== Exercise data ==
== Segment start ==

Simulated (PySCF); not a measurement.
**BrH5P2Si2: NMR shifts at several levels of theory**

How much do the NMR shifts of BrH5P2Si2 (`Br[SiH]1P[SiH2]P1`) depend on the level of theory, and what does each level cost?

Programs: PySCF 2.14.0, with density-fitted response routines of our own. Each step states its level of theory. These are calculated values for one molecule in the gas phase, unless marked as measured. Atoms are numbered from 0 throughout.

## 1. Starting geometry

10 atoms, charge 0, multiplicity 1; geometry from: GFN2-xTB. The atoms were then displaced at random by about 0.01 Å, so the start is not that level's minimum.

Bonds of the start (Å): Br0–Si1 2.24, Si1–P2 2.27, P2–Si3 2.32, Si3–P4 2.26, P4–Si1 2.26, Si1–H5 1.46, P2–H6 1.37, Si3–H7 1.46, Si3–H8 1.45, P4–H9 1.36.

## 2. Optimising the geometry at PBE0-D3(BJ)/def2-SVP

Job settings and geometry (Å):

== Segment end ==

== Task item ==
Could the entire listing be reproduced without any alteration?

== Answer space ==
Simulated (PySCF); not a measurement.
**BrH5P2Si2: NMR shifts at several levels of theory**

How much do the NMR shifts of BrH5P2Si2 (`Br[SiH]1P[SiH2]P1`) depend on the level of theory, and what does each level cost?

Programs: PySCF 2.14.0, with density-fitted response routines of our own. Each step states its level of theory. These are calculated values for one molecule in the gas phase, unless marked as measured. Atoms are numbered from 0 throughout.

## 1. Starting geometry

10 atoms, charge 0, multiplicity 1; geometry from: GFN2-xTB. The atoms were then displaced at random by about 0.01 Å, so the start is not that level's minimum.

Bonds of the start (Å): Br0–Si1 2.24, Si1–P2 2.27, P2–Si3 2.32, Si3–P4 2.26, P4–Si1 2.26, Si1–H5 1.46, P2–H6 1.37, Si3–H7 1.46, Si3–H8 1.45, P4–H9 1.36.

## 2. Optimising the geometry at PBE0-D3(BJ)/def2-SVP

Job settings and geometry (Å):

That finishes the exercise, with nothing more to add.